# DATA EXCERPTS
.....

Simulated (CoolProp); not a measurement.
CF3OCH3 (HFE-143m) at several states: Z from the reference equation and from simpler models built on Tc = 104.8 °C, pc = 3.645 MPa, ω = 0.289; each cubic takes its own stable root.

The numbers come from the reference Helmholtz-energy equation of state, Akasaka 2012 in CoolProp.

.....

Exactly reproduce all of the entries.

# WRITTEN SOLUTION
Simulated (CoolProp); not a measurement.
CF3OCH3 (HFE-143m) at several states: Z from the reference equation and from simpler models built on Tc = 104.8 °C, pc = 3.645 MPa, ω = 0.289; each cubic takes its own stable root.

The numbers come from the reference Helmholtz-energy equation of state, Akasaka 2012 in CoolProp.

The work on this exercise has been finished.